━━ DATA RECORDS

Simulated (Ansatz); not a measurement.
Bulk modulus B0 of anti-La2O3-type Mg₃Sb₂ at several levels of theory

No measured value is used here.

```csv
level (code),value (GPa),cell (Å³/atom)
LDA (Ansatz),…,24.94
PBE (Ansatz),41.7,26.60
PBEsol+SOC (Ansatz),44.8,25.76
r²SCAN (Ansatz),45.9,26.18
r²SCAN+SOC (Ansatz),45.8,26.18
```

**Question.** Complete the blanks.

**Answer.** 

━━━━

In full and unchanged, repeat the data above.

__ANSWER SPACE__
Simulated (Ansatz); not a measurement.
Bulk modulus B0 of anti-La2O3-type Mg₃Sb₂ at several levels of theory

No measured value is used here.

```csv
level (code),value (GPa),cell (Å³/atom)
LDA (Ansatz),…,24.94
PBE (Ansatz),41.7,26.60
PBEsol+SOC (Ansatz),44.8,25.76
r²SCAN (Ansatz),45.9,26.18
r²SCAN+SOC (Ansatz),45.8,26.18
```

**Question.** Complete the blanks.

**Answer.** 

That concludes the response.